== Dataset ==
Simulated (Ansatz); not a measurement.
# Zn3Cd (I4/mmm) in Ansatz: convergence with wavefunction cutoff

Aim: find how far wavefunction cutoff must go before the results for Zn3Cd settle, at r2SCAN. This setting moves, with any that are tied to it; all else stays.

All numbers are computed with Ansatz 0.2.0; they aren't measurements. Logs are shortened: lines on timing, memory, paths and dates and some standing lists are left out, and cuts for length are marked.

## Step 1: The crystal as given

== Brief ==
For the records above, restate every line word for word.

== Written answer ==
Simulated (Ansatz); not a measurement.
# Zn3Cd (I4/mmm) in Ansatz: convergence with wavefunction cutoff

Aim: find how far wavefunction cutoff must go before the results for Zn3Cd settle, at r2SCAN. This setting moves, with any that are tied to it; all else stays.

All numbers are computed with Ansatz 0.2.0; they aren't measurements. Logs are shortened: lines on timing, memory, paths and dates and some standing lists are left out, and cuts for length are marked.

## Step 1: The crystal as given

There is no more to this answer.